WORK TASK => Give the lines of the material verbatim, from the first line to the line with "The bulk modulus", including both.

MATERIAL SHOWN =>
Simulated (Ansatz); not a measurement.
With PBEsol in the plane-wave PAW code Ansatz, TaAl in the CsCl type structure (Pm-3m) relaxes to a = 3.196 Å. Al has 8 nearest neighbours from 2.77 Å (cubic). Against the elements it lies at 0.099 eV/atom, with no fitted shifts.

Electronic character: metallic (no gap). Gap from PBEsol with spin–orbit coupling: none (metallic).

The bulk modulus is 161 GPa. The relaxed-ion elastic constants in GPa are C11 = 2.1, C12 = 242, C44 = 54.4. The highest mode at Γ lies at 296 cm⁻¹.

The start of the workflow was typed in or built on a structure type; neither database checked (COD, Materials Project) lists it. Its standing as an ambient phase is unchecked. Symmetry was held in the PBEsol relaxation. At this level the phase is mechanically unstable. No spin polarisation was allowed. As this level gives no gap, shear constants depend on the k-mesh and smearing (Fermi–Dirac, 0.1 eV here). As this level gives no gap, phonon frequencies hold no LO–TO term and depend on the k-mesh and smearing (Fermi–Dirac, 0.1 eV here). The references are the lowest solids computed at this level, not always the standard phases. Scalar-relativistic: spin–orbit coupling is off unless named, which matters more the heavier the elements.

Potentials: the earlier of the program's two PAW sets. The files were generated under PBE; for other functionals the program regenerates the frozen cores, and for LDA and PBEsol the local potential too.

ANSWER SECTION =>
Simulated (Ansatz); not a measurement.
With PBEsol in the plane-wave PAW code Ansatz, TaAl in the CsCl type structure (Pm-3m) relaxes to a = 3.196 Å. Al has 8 nearest neighbours from 2.77 Å (cubic). Against the elements it lies at 0.099 eV/atom, with no fitted shifts.

Electronic character: metallic (no gap). Gap from PBEsol with spin–orbit coupling: none (metallic).

The bulk modulus is 161 GPa. The relaxed-ion elastic constants in GPa are C11 = 2.1, C12 = 242, C44 = 54.4. The highest mode at Γ lies at 296 cm⁻¹.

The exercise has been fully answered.